—————

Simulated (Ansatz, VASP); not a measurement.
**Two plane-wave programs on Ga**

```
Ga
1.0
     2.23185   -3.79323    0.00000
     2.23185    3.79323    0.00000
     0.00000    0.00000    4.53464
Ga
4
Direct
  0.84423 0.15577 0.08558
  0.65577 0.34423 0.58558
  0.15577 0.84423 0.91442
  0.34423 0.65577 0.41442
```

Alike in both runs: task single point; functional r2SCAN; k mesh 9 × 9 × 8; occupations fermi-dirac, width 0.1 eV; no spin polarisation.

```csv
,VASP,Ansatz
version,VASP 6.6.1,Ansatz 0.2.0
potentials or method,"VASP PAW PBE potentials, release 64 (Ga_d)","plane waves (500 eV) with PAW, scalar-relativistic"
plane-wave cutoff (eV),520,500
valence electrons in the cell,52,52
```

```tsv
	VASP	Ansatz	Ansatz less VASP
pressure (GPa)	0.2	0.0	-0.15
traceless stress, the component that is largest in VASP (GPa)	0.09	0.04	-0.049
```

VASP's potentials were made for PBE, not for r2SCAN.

—————

WORK INSTRUCTION: Go through the records above and write each one out again exactly.

WRITTEN RESPONSE:
Simulated (Ansatz, VASP); not a measurement.
**Two plane-wave programs on Ga**

```
Ga
1.0
     2.23185   -3.79323    0.00000
     2.23185    3.79323    0.00000
     0.00000    0.00000    4.53464
Ga
4
Direct
  0.84423 0.15577 0.08558
  0.65577 0.34423 0.58558
  0.15577 0.84423 0.91442
  0.34423 0.65577 0.41442
```

Alike in both runs: task single point; functional r2SCAN; k mesh 9 × 9 × 8; occupations fermi-dirac, width 0.1 eV; no spin polarisation.

```csv
,VASP,Ansatz
version,VASP 6.6.1,Ansatz 0.2.0
potentials or method,"VASP PAW PBE potentials, release 64 (Ga_d)","plane waves (500 eV) with PAW, scalar-relativistic"
plane-wave cutoff (eV),520,500
valence electrons in the cell,52,52
```

```tsv
	VASP	Ansatz	Ansatz less VASP
pressure (GPa)	0.2	0.0	-0.15
traceless stress, the component that is largest in VASP (GPa)	0.09	0.04	-0.049
```

VASP's potentials were made for PBE, not for r2SCAN.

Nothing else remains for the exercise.